>>>

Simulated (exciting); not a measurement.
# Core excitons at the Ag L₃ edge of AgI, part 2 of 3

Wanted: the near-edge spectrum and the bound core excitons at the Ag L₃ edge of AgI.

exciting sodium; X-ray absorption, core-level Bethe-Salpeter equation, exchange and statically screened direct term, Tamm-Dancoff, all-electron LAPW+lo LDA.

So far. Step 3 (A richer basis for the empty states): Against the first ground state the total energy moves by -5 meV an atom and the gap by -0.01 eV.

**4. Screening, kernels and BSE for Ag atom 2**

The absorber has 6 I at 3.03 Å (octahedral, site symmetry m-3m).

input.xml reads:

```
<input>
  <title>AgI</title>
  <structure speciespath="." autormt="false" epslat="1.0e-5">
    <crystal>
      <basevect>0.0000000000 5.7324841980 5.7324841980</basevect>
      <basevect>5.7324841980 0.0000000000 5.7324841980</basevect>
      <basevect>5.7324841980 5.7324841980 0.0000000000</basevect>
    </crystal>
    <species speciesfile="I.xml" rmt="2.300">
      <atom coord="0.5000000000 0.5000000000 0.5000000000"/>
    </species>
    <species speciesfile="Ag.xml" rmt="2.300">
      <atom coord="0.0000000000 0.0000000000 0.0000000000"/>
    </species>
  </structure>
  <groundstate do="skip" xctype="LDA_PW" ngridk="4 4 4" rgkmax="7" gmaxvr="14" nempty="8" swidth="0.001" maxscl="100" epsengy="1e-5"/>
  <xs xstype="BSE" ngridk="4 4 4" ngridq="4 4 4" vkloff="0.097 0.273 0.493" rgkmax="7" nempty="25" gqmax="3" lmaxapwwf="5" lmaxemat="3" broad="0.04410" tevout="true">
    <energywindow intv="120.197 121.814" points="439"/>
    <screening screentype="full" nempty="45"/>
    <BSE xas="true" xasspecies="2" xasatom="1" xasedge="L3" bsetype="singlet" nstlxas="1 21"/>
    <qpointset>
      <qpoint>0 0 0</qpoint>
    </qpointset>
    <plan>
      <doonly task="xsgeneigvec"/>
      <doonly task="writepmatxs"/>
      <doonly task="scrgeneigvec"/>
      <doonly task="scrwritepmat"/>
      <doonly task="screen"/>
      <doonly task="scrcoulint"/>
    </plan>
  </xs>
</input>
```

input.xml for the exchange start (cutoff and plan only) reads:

<<<

* Work request: Up to and including the line with "exciting sodium; X-ray", transcribe the entries above exactly, starting from their first line.

* Response box:
Simulated (exciting); not a measurement.
# Core excitons at the Ag L₃ edge of AgI, part 2 of 3

Wanted: the near-edge spectrum and the bound core excitons at the Ag L₃ edge of AgI.

exciting sodium; X-ray absorption, core-level Bethe-Salpeter equation, exchange and statically screened direct term, Tamm-Dancoff, all-electron LAPW+lo LDA.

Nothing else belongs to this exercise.